ACTION ITEM: An identical copy of the data below is needed.

RAW DATA:
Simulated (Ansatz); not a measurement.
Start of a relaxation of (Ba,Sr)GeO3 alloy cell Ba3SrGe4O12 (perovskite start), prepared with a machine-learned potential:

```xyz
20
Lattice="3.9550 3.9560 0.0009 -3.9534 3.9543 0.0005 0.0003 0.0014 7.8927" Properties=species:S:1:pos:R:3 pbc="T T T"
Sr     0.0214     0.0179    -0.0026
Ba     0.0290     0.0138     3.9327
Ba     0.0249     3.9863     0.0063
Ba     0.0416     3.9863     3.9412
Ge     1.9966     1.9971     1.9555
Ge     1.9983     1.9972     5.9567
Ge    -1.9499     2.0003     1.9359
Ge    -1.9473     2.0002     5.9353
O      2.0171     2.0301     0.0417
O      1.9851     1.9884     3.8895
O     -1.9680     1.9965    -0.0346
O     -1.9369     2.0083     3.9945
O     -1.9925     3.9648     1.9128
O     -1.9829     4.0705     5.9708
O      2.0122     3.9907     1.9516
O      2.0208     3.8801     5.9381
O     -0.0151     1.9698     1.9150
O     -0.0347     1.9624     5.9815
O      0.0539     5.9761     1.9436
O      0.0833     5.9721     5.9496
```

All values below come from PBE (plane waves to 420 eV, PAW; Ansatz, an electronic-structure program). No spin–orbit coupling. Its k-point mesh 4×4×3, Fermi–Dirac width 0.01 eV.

WRITTEN SOLUTION:
Simulated (Ansatz); not a measurement.
Start of a relaxation of (Ba,Sr)GeO3 alloy cell Ba3SrGe4O12 (perovskite start), prepared with a machine-learned potential:

```xyz
20
Lattice="3.9550 3.9560 0.0009 -3.9534 3.9543 0.0005 0.0003 0.0014 7.8927" Properties=species:S:1:pos:R:3 pbc="T T T"
Sr     0.0214     0.0179    -0.0026
Ba     0.0290     0.0138     3.9327
Ba     0.0249     3.9863     0.0063
Ba     0.0416     3.9863     3.9412
Ge     1.9966     1.9971     1.9555
Ge     1.9983     1.9972     5.9567
Ge    -1.9499     2.0003     1.9359
Ge    -1.9473     2.0002     5.9353
O      2.0171     2.0301     0.0417
O      1.9851     1.9884     3.8895
O     -1.9680     1.9965    -0.0346
O     -1.9369     2.0083     3.9945
O     -1.9925     3.9648     1.9128
O     -1.9829     4.0705     5.9708
O      2.0122     3.9907     1.9516
O      2.0208     3.8801     5.9381
O     -0.0151     1.9698     1.9150
O     -0.0347     1.9624     5.9815
O      0.0539     5.9761     1.9436
O      0.0833     5.9721     5.9496
```

All values below come from PBE (plane waves to 420 eV, PAW; Ansatz, an electronic-structure program). No spin–orbit coupling. Its k-point mesh 4×4×3, Fermi–Dirac width 0.01 eV.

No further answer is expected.